__Action item__: Each line below should be set down again unchanged.

——

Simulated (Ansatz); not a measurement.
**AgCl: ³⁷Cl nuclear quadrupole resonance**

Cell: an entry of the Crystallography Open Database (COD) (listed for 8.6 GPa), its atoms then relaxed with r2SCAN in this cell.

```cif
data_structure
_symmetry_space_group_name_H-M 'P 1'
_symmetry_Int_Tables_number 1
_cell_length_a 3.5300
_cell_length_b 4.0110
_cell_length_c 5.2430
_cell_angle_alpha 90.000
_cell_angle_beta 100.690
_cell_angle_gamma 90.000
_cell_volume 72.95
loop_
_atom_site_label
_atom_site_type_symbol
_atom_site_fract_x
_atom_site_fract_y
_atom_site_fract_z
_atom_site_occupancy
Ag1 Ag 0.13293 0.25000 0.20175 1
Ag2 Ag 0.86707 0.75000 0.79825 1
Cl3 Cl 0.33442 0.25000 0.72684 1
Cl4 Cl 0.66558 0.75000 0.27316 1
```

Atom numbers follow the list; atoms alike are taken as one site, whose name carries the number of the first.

——

__Your response__:
Simulated (Ansatz); not a measurement.
**AgCl: ³⁷Cl nuclear quadrupole resonance**

Cell: an entry of the Crystallography Open Database (COD) (listed for 8.6 GPa), its atoms then relaxed with r2SCAN in this cell.

```cif
data_structure
_symmetry_space_group_name_H-M 'P 1'
_symmetry_Int_Tables_number 1
_cell_length_a 3.5300
_cell_length_b 4.0110
_cell_length_c 5.2430
_cell_angle_alpha 90.000
_cell_angle_beta 100.690
_cell_angle_gamma 90.000
_cell_volume 72.95
loop_
_atom_site_label
_atom_site_type_symbol
_atom_site_fract_x
_atom_site_fract_y
_atom_site_fract_z
_atom_site_occupancy
Ag1 Ag 0.13293 0.25000 0.20175 1
Ag2 Ag 0.86707 0.75000 0.79825 1
Cl3 Cl 0.33442 0.25000 0.72684 1
Cl4 Cl 0.66558 0.75000 0.27316 1
```

Atom numbers follow the list; atoms alike are taken as one site, whose name carries the number of the first.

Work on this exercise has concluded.